▶ [Task item]: In the listing below, locate the line containing "Aim: the zone-centre" and the line containing "This step: DFT". Output both of them and every line between, exactly as written, and nothing more.

▶ [Source material]:
....................

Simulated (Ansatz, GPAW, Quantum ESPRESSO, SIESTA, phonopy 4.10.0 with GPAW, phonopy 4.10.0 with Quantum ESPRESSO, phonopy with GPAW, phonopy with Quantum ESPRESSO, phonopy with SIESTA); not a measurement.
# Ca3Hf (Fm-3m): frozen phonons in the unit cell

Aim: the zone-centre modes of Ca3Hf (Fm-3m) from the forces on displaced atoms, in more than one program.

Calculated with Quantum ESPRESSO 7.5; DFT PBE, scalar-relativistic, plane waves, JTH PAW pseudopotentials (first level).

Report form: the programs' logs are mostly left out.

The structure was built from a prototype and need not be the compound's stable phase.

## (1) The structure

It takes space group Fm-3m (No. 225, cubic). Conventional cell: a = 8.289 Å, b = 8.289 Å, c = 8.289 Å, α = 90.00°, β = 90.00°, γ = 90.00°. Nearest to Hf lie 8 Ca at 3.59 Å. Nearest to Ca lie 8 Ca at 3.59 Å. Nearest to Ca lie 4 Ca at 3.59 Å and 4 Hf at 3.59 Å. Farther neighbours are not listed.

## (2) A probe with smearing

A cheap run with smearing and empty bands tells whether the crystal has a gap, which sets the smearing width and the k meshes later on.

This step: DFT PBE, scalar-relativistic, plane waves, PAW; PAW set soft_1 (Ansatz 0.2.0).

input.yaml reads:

....................

▶ [Exercise answer]:
Aim: the zone-centre modes of Ca3Hf (Fm-3m) from the forces on displaced atoms, in more than one program.

Calculated with Quantum ESPRESSO 7.5; DFT PBE, scalar-relativistic, plane waves, JTH PAW pseudopotentials (first level).

Report form: the programs' logs are mostly left out.

The structure was built from a prototype and need not be the compound's stable phase.

## (1) The structure

It takes space group Fm-3m (No. 225, cubic). Conventional cell: a = 8.289 Å, b = 8.289 Å, c = 8.289 Å, α = 90.00°, β = 90.00°, γ = 90.00°. Nearest to Hf lie 8 Ca at 3.59 Å. Nearest to Ca lie 8 Ca at 3.59 Å. Nearest to Ca lie 4 Ca at 3.59 Å and 4 Hf at 3.59 Å. Farther neighbours are not listed.

## (2) A probe with smearing

A cheap run with smearing and empty bands tells whether the crystal has a gap, which sets the smearing width and the k meshes later on.

This step: DFT PBE, scalar-relativistic, plane waves, PAW; PAW set soft_1 (Ansatz 0.2.0).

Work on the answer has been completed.